━━━

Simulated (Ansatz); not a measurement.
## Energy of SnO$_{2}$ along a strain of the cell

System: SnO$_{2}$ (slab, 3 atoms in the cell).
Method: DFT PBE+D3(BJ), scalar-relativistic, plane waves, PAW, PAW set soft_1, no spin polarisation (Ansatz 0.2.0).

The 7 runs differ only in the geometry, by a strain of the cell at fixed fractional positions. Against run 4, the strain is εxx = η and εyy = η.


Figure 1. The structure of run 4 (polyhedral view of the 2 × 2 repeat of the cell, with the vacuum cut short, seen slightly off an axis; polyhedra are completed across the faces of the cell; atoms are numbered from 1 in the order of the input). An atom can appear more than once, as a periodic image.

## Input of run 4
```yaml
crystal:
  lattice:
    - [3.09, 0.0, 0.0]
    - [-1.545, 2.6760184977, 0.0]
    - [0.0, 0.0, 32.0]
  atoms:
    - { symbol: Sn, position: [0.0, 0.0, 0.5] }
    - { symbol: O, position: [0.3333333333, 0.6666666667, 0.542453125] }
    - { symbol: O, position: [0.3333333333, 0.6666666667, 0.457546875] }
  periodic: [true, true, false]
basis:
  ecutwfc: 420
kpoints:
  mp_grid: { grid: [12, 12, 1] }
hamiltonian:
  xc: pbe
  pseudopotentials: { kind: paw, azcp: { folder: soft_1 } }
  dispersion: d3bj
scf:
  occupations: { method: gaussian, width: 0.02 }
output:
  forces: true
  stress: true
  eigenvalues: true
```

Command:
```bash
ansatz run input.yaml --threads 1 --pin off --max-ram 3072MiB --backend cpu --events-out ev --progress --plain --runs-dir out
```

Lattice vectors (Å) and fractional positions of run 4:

━━━

__Activity__
All the data above should be restated in full, exactly.

__Exercise response__
Simulated (Ansatz); not a measurement.
## Energy of SnO$_{2}$ along a strain of the cell

System: SnO$_{2}$ (slab, 3 atoms in the cell).
Method: DFT PBE+D3(BJ), scalar-relativistic, plane waves, PAW, PAW set soft_1, no spin polarisation (Ansatz 0.2.0).

The 7 runs differ only in the geometry, by a strain of the cell at fixed fractional positions. Against run 4, the strain is εxx = η and εyy = η.


Figure 1. The structure of run 4 (polyhedral view of the 2 × 2 repeat of the cell, with the vacuum cut short, seen slightly off an axis; polyhedra are completed across the faces of the cell; atoms are numbered from 1 in the order of the input). An atom can appear more than once, as a periodic image.

## Input of run 4
```yaml
crystal:
  lattice:
    - [3.09, 0.0, 0.0]
    - [-1.545, 2.6760184977, 0.0]
    - [0.0, 0.0, 32.0]
  atoms:
    - { symbol: Sn, position: [0.0, 0.0, 0.5] }
    - { symbol: O, position: [0.3333333333, 0.6666666667, 0.542453125] }
    - { symbol: O, position: [0.3333333333, 0.6666666667, 0.457546875] }
  periodic: [true, true, false]
basis:
  ecutwfc: 420
kpoints:
  mp_grid: { grid: [12, 12, 1] }
hamiltonian:
  xc: pbe
  pseudopotentials: { kind: paw, azcp: { folder: soft_1 } }
  dispersion: d3bj
scf:
  occupations: { method: gaussian, width: 0.02 }
output:
  forces: true
  stress: true
  eigenvalues: true
```

Command:
```bash
ansatz run input.yaml --threads 1 --pin off --max-ram 3072MiB --backend cpu --events-out ev --progress --plain --runs-dir out
```

Lattice vectors (Å) and fractional positions of run 4:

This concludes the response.